Extracted material -
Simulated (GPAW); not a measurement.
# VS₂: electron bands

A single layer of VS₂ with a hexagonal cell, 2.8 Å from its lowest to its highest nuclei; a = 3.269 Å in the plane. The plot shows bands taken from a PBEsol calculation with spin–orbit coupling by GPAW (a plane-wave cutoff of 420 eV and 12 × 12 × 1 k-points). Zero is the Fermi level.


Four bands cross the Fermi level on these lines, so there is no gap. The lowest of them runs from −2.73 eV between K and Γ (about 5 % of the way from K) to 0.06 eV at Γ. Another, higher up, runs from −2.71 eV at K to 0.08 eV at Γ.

Exercise -
I need each line above reproduced exactly.

Exercise answer -
Simulated (GPAW); not a measurement.
# VS₂: electron bands

A single layer of VS₂ with a hexagonal cell, 2.8 Å from its lowest to its highest nuclei; a = 3.269 Å in the plane. The plot shows bands taken from a PBEsol calculation with spin–orbit coupling by GPAW (a plane-wave cutoff of 420 eV and 12 × 12 × 1 k-points). Zero is the Fermi level.


Four bands cross the Fermi level on these lines, so there is no gap. The lowest of them runs from −2.73 eV between K and Γ (about 5 % of the way from K) to 0.06 eV at Γ. Another, higher up, runs from −2.71 eV at K to 0.08 eV at Γ.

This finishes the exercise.